__ACTION ITEM__: Each entry below is to be copied out exactly and in full.

__EXTRACTED DATA__:
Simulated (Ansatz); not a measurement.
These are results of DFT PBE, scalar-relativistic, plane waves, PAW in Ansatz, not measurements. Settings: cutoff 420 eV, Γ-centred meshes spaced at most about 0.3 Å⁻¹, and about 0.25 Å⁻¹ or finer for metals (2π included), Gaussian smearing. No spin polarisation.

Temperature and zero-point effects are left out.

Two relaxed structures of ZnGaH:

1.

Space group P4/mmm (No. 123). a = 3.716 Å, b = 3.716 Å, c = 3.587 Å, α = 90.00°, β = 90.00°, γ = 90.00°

__WRITTEN RESPONSE__:
Simulated (Ansatz); not a measurement.
These are results of DFT PBE, scalar-relativistic, plane waves, PAW in Ansatz, not measurements. Settings: cutoff 420 eV, Γ-centred meshes spaced at most about 0.3 Å⁻¹, and about 0.25 Å⁻¹ or finer for metals (2π included), Gaussian smearing. No spin polarisation.

Temperature and zero-point effects are left out.

Two relaxed structures of ZnGaH:

1.

Space group P4/mmm (No. 123). a = 3.716 Å, b = 3.716 Å, c = 3.587 Å, α = 90.00°, β = 90.00°, γ = 90.00°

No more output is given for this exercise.